:: Work task ::
Beginning with the opening line, restate the following material exactly, up through the line that contains "# Y2Br2Cl8, r2SCAN: a".

:: Stored data ::
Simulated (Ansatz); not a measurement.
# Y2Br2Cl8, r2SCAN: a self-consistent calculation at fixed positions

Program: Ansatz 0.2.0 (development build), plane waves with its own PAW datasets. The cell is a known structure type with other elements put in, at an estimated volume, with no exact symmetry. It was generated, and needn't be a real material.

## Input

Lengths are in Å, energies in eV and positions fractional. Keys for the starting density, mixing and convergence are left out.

:: Problem solution ::
Simulated (Ansatz); not a measurement.
# Y2Br2Cl8, r2SCAN: a self-consistent calculation at fixed positions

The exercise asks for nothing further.